**REQUIREMENT:**
Each record below should be set down exactly.

________

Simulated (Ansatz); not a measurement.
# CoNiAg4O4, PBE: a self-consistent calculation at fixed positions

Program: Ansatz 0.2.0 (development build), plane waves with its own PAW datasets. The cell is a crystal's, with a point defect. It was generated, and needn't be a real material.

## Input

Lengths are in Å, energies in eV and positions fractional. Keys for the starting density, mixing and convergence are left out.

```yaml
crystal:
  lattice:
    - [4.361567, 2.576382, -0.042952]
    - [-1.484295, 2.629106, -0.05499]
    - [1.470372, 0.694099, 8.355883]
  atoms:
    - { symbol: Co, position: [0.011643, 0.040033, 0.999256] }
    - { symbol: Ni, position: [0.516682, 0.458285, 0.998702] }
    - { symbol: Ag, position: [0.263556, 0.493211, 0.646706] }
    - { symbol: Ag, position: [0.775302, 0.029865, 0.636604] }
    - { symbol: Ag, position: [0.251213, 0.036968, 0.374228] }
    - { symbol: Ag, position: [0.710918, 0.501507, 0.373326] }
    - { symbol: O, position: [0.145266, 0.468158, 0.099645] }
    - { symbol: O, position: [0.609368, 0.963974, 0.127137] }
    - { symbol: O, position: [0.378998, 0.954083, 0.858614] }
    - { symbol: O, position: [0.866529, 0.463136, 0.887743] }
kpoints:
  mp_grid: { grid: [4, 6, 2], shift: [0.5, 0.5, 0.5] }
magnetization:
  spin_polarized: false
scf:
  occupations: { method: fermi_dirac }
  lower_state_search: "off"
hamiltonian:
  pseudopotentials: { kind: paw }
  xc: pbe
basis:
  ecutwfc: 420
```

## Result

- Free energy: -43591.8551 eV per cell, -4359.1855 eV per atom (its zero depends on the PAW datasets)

________

**ANSWER SPACE:**
Simulated (Ansatz); not a measurement.
# CoNiAg4O4, PBE: a self-consistent calculation at fixed positions

Program: Ansatz 0.2.0 (development build), plane waves with its own PAW datasets. The cell is a crystal's, with a point defect. It was generated, and needn't be a real material.

## Input

Lengths are in Å, energies in eV and positions fractional. Keys for the starting density, mixing and convergence are left out.

```yaml
crystal:
  lattice:
    - [4.361567, 2.576382, -0.042952]
    - [-1.484295, 2.629106, -0.05499]
    - [1.470372, 0.694099, 8.355883]
  atoms:
    - { symbol: Co, position: [0.011643, 0.040033, 0.999256] }
    - { symbol: Ni, position: [0.516682, 0.458285, 0.998702] }
    - { symbol: Ag, position: [0.263556, 0.493211, 0.646706] }
    - { symbol: Ag, position: [0.775302, 0.029865, 0.636604] }
    - { symbol: Ag, position: [0.251213, 0.036968, 0.374228] }
    - { symbol: Ag, position: [0.710918, 0.501507, 0.373326] }
    - { symbol: O, position: [0.145266, 0.468158, 0.099645] }
    - { symbol: O, position: [0.609368, 0.963974, 0.127137] }
    - { symbol: O, position: [0.378998, 0.954083, 0.858614] }
    - { symbol: O, position: [0.866529, 0.463136, 0.887743] }
kpoints:
  mp_grid: { grid: [4, 6, 2], shift: [0.5, 0.5, 0.5] }
magnetization:
  spin_polarized: false
scf:
  occupations: { method: fermi_dirac }
  lower_state_search: "off"
hamiltonian:
  pseudopotentials: { kind: paw }
  xc: pbe
basis:
  ecutwfc: 420
```

## Result

- Free energy: -43591.8551 eV per cell, -4359.1855 eV per atom (its zero depends on the PAW datasets)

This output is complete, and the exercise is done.